-- Task item --
Until the line containing "First run: DFT, PBEsol, PAW" has been reproduced, keep reproducing each line of the material below exactly, starting with the first.

--- START ---

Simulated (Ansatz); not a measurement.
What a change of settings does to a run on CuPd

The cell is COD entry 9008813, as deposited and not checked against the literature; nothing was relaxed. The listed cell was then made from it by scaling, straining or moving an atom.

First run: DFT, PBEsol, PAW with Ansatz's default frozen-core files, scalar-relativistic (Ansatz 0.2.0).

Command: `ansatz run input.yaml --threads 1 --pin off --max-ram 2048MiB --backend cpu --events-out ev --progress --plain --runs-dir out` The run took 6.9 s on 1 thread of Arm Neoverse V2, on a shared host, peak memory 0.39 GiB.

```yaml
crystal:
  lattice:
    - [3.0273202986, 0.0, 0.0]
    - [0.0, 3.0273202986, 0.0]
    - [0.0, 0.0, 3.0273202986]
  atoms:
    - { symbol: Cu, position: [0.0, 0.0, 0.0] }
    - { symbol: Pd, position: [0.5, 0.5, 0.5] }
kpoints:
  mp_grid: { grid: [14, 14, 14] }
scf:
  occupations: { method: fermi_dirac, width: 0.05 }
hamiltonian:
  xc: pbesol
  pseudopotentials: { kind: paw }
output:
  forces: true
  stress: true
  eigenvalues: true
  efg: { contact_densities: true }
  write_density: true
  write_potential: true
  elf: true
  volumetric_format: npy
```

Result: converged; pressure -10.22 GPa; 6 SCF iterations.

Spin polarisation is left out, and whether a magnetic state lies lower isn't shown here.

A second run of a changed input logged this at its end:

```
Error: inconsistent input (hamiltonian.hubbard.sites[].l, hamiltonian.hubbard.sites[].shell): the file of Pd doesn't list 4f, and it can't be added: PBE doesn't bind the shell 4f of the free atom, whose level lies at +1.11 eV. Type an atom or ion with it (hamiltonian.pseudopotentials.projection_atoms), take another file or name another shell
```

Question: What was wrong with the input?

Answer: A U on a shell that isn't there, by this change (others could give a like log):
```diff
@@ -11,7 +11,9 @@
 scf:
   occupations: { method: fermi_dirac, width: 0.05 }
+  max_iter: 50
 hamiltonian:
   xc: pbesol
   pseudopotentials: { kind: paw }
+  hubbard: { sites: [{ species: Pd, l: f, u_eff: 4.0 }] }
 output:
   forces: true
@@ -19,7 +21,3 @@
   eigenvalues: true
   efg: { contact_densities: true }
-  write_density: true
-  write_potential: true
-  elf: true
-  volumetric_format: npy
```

--- END ---

-- Answer space --
Simulated (Ansatz); not a measurement.
What a change of settings does to a run on CuPd

The cell is COD entry 9008813, as deposited and not checked against the literature; nothing was relaxed. The listed cell was then made from it by scaling, straining or moving an atom.

First run: DFT, PBEsol, PAW with Ansatz's default frozen-core files, scalar-relativistic (Ansatz 0.2.0).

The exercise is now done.